Assignment:
From the entries below, output the line with "The geometry is" and each following line up to and including the line with "Sampling and basis: a", exactly as written.

Entries provided:
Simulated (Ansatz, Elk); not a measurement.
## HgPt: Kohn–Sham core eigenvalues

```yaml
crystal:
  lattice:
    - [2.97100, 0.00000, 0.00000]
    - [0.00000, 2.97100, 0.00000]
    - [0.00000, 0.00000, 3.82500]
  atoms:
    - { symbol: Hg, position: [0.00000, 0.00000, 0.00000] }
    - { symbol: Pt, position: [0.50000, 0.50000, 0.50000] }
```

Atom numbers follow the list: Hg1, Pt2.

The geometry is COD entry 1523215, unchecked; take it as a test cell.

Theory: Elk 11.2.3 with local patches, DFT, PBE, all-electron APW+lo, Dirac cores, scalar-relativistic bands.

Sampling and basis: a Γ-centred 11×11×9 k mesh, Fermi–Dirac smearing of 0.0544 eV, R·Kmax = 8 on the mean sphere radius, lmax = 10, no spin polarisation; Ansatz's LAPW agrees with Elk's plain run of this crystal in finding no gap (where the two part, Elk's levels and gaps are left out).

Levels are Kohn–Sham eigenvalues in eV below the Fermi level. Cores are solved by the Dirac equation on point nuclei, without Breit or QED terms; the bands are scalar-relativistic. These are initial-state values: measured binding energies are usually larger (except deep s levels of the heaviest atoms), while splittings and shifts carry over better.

Exercise solution:
The geometry is COD entry 1523215, unchecked; take it as a test cell.

Theory: Elk 11.2.3 with local patches, DFT, PBE, all-electron APW+lo, Dirac cores, scalar-relativistic bands.

Sampling and basis: a Γ-centred 11×11×9 k mesh, Fermi–Dirac smearing of 0.0544 eV, R·Kmax = 8 on the mean sphere radius, lmax = 10, no spin polarisation; Ansatz's LAPW agrees with Elk's plain run of this crystal in finding no gap (where the two part, Elk's levels and gaps are left out).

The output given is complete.